Given information
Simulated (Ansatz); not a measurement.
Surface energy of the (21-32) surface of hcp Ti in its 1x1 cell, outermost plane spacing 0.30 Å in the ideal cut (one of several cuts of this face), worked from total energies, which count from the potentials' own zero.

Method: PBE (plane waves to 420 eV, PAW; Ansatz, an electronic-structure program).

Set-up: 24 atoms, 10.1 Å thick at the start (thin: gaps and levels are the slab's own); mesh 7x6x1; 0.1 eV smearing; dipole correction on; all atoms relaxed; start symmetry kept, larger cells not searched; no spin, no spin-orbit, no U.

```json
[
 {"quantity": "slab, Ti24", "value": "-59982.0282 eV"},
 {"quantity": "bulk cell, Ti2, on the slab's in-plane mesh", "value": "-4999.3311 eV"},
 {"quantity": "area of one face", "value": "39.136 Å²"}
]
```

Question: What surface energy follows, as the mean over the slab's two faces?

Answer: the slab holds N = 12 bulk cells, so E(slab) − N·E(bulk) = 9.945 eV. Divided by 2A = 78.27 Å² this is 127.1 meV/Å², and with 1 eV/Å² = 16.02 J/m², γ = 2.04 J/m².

Work request
Starting at the first line of the listing, retype every line up to and including the one with "Question: What surface".

Written response
Simulated (Ansatz); not a measurement.
Surface energy of the (21-32) surface of hcp Ti in its 1x1 cell, outermost plane spacing 0.30 Å in the ideal cut (one of several cuts of this face), worked from total energies, which count from the potentials' own zero.

Method: PBE (plane waves to 420 eV, PAW; Ansatz, an electronic-structure program).

Set-up: 24 atoms, 10.1 Å thick at the start (thin: gaps and levels are the slab's own); mesh 7x6x1; 0.1 eV smearing; dipole correction on; all atoms relaxed; start symmetry kept, larger cells not searched; no spin, no spin-orbit, no U.

```json
[
 {"quantity": "slab, Ti24", "value": "-59982.0282 eV"},
 {"quantity": "bulk cell, Ti2, on the slab's in-plane mesh", "value": "-4999.3311 eV"},
 {"quantity": "area of one face", "value": "39.136 Å²"}
]
```

Question: What surface energy follows, as the mean over the slab's two faces?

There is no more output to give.